====

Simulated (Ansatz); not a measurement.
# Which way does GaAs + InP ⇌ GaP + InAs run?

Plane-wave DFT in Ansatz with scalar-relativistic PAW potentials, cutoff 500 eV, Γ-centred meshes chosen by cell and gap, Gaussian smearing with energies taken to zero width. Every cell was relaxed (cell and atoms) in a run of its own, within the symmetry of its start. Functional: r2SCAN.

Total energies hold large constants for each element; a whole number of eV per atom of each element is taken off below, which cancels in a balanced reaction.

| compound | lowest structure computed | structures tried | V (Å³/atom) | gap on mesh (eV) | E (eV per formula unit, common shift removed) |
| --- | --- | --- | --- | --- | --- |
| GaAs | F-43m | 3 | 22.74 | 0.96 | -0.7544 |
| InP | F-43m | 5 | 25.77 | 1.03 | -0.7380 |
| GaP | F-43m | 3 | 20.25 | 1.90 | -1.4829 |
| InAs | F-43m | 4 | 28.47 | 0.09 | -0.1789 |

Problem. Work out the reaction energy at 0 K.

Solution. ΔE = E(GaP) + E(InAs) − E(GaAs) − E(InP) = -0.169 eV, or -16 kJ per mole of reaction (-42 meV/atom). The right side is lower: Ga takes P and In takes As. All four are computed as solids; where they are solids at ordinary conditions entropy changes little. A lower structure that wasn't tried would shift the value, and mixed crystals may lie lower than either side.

====

Requirement — Please transcribe the data exactly from its first line. End with the line that contains "1.03 | -0.7380 |".

Written response —
Simulated (Ansatz); not a measurement.
# Which way does GaAs + InP ⇌ GaP + InAs run?

Plane-wave DFT in Ansatz with scalar-relativistic PAW potentials, cutoff 500 eV, Γ-centred meshes chosen by cell and gap, Gaussian smearing with energies taken to zero width. Every cell was relaxed (cell and atoms) in a run of its own, within the symmetry of its start. Functional: r2SCAN.

Total energies hold large constants for each element; a whole number of eV per atom of each element is taken off below, which cancels in a balanced reaction.

| compound | lowest structure computed | structures tried | V (Å³/atom) | gap on mesh (eV) | E (eV per formula unit, common shift removed) |
| --- | --- | --- | --- | --- | --- |
| GaAs | F-43m | 3 | 22.74 | 0.96 | -0.7544 |
| InP | F-43m | 5 | 25.77 | 1.03 | -0.7380 |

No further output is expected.